Start at the line in the entries below that contains "way from K).", stop at the line that contains "is 1.16 eV.", and output exactly the lines in that span, both ends included.

Information provided =
+ + + +
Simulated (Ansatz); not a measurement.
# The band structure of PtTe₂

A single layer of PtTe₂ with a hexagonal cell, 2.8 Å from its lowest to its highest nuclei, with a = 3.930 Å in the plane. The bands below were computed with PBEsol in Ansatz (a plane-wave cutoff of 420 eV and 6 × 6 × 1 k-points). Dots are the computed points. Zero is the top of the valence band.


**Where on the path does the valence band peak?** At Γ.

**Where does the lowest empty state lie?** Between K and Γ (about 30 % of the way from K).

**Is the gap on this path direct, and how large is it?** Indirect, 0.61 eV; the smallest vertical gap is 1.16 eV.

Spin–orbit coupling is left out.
+ + + +

Your response =
**Where does the lowest empty state lie?** Between K and Γ (about 30 % of the way from K).

**Is the gap on this path direct, and how large is it?** Indirect, 0.61 eV; the smallest vertical gap is 1.16 eV.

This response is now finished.